### [Task item]
Return the lines exactly as they stand, from the first of the material through the line containing "Task: Give the row for 1977 °C.".

### [Data shown]
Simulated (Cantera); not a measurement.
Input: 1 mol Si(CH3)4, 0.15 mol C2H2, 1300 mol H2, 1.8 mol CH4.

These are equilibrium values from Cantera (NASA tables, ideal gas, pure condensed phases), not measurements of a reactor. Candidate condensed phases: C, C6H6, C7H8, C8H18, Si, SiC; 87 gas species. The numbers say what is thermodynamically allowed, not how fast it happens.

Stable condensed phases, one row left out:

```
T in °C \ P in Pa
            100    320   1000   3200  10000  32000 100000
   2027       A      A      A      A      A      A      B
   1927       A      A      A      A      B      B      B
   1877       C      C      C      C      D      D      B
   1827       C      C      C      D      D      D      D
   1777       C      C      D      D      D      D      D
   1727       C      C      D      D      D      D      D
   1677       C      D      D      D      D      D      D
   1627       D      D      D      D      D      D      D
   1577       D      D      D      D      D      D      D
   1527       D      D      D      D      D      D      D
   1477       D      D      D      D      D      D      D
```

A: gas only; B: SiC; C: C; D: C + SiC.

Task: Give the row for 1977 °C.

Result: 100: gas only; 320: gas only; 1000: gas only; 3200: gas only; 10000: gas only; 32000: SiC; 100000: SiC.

### [Answer section]
Simulated (Cantera); not a measurement.
Input: 1 mol Si(CH3)4, 0.15 mol C2H2, 1300 mol H2, 1.8 mol CH4.

These are equilibrium values from Cantera (NASA tables, ideal gas, pure condensed phases), not measurements of a reactor. Candidate condensed phases: C, C6H6, C7H8, C8H18, Si, SiC; 87 gas species. The numbers say what is thermodynamically allowed, not how fast it happens.

Stable condensed phases, one row left out:

```
T in °C \ P in Pa
            100    320   1000   3200  10000  32000 100000
   2027       A      A      A      A      A      A      B
   1927       A      A      A      A      B      B      B
   1877       C      C      C      C      D      D      B
   1827       C      C      C      D      D      D      D
   1777       C      C      D      D      D      D      D
   1727       C      C      D      D      D      D      D
   1677       C      D      D      D      D      D      D
   1627       D      D      D      D      D      D      D
   1577       D      D      D      D      D      D      D
   1527       D      D      D      D      D      D      D
   1477       D      D      D      D      D      D      D
```

A: gas only; B: SiC; C: C; D: C + SiC.

Task: Give the row for 1977 °C.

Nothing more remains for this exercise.